Below are the records; give again exactly the line with "# What 1H NMR", the line with "The model is", and each line that lies between them, and nothing besides.

+===+
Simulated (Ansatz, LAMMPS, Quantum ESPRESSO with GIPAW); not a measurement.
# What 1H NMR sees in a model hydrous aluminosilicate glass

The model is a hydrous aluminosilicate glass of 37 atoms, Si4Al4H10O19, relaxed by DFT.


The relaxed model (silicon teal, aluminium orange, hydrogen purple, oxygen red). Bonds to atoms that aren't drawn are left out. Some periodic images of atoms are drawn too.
+===+

## TASK SOLUTION:
# What 1H NMR sees in a model hydrous aluminosilicate glass

The model is a hydrous aluminosilicate glass of 37 atoms, Si4Al4H10O19, relaxed by DFT.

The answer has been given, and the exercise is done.